+++

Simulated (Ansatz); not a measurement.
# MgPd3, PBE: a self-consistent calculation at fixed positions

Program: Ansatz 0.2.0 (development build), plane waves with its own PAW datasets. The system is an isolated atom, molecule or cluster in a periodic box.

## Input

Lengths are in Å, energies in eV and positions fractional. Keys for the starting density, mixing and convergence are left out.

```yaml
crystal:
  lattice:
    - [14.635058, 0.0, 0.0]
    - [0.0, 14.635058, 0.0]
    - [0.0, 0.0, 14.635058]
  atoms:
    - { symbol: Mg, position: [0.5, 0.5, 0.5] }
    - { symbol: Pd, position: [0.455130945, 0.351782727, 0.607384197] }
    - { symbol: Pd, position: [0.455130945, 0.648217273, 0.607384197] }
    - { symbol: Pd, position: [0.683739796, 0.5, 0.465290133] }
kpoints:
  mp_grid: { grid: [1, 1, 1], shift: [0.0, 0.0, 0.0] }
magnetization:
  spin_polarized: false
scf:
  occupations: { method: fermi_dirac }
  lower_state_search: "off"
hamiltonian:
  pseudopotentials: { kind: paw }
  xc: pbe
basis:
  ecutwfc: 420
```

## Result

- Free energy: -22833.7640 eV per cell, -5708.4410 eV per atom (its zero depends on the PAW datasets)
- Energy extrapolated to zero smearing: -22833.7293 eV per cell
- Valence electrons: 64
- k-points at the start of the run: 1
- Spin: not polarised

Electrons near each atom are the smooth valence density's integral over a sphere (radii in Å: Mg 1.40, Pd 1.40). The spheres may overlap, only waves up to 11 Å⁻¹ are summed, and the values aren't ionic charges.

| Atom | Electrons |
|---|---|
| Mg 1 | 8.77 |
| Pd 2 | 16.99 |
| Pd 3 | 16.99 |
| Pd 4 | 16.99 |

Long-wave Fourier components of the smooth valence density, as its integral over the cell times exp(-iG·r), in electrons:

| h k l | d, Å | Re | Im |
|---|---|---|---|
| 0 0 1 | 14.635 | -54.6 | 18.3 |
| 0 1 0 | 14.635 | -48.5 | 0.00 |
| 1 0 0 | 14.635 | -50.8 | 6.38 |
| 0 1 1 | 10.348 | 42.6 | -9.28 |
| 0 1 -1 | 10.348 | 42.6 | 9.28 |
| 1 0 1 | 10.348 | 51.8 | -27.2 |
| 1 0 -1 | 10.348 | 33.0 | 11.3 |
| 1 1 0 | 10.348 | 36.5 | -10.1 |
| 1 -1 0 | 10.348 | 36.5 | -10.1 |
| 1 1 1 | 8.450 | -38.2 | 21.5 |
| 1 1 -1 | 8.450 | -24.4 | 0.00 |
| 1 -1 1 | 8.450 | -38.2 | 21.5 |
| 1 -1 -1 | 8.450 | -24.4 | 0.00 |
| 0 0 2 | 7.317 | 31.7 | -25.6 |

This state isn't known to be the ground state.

+++

■ Work request ■
If a line falls between the first line of the data above and the line holding "# MgPd3, PBE: a", inclusive, retype it exactly; retype no other line.

■ Reply ■
Simulated (Ansatz); not a measurement.
# MgPd3, PBE: a self-consistent calculation at fixed positions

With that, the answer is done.